▸ Work task
Print this span of the material below exactly: the line with "- Free energy: -73118.3588", the line with "- Spin: not polarised", and every line between them, but nothing else.

####################

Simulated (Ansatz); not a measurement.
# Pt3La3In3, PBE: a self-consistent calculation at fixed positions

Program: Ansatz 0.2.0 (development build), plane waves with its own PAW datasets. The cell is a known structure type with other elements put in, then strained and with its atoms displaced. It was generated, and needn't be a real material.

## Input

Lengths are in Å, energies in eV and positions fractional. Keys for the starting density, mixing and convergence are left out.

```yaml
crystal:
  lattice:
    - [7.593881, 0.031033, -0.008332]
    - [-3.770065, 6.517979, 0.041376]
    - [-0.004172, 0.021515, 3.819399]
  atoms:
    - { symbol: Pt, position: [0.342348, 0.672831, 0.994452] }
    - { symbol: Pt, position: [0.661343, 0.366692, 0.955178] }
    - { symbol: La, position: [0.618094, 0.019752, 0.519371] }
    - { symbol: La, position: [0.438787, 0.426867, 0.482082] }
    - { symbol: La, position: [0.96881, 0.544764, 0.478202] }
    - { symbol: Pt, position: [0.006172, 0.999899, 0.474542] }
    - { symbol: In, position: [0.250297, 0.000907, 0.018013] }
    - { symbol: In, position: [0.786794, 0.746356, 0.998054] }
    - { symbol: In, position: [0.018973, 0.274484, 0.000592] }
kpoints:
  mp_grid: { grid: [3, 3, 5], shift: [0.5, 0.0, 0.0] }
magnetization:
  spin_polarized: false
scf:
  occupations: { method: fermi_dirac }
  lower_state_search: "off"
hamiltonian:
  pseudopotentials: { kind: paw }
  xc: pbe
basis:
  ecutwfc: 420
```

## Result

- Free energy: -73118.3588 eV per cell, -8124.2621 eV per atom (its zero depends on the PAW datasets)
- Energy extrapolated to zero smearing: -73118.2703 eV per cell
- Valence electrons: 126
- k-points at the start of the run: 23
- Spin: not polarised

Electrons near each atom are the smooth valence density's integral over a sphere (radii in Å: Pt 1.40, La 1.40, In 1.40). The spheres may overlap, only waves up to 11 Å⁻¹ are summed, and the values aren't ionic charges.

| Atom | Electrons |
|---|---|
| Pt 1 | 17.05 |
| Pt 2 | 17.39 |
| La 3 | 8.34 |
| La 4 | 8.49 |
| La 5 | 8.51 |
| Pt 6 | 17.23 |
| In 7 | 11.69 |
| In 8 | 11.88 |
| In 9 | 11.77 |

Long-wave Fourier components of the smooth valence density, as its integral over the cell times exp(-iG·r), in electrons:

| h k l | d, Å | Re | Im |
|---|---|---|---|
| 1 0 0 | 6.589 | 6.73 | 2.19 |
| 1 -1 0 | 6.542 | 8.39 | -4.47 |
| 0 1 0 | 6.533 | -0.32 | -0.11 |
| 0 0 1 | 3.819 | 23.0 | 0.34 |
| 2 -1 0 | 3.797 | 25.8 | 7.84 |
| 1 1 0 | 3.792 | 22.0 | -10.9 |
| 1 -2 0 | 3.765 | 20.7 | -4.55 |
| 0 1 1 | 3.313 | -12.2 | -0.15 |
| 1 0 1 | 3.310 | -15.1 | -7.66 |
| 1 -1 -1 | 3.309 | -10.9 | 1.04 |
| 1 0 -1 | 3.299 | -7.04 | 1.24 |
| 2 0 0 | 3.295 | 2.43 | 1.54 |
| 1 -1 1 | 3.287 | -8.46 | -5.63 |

####################

▸ Solution
- Free energy: -73118.3588 eV per cell, -8124.2621 eV per atom (its zero depends on the PAW datasets)
- Energy extrapolated to zero smearing: -73118.2703 eV per cell
- Valence electrons: 126
- k-points at the start of the run: 23
- Spin: not polarised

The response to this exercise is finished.